=== DATA SHOWN ===
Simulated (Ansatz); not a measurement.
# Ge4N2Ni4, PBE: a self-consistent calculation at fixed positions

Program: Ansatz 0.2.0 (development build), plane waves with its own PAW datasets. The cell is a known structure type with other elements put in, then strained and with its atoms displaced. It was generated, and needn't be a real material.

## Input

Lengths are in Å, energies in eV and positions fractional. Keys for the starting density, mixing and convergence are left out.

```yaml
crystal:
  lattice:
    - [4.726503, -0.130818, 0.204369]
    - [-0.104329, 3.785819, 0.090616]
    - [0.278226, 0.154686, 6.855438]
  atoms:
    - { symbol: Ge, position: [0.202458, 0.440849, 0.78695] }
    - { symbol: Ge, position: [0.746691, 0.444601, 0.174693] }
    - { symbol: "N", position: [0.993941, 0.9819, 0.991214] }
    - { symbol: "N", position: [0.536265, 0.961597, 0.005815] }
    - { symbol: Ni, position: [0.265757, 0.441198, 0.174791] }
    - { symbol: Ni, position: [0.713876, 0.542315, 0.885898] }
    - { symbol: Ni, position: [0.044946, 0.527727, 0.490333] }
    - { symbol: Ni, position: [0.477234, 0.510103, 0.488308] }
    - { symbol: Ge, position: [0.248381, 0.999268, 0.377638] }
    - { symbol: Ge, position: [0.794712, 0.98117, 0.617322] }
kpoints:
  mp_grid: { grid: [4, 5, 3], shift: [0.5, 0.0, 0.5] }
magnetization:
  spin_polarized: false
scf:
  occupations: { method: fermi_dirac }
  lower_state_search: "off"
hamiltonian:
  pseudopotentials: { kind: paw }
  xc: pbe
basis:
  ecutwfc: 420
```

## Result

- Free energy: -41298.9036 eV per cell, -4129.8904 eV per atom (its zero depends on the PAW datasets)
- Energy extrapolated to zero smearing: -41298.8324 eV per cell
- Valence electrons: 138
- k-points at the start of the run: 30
===

# [WORK ITEM]
The expected response is the material above given again line by line, from its first line to the line holding "# Ge4N2Ni4, PBE: a", inclusive.

# [TASK RESULT]
Simulated (Ansatz); not a measurement.
# Ge4N2Ni4, PBE: a self-consistent calculation at fixed positions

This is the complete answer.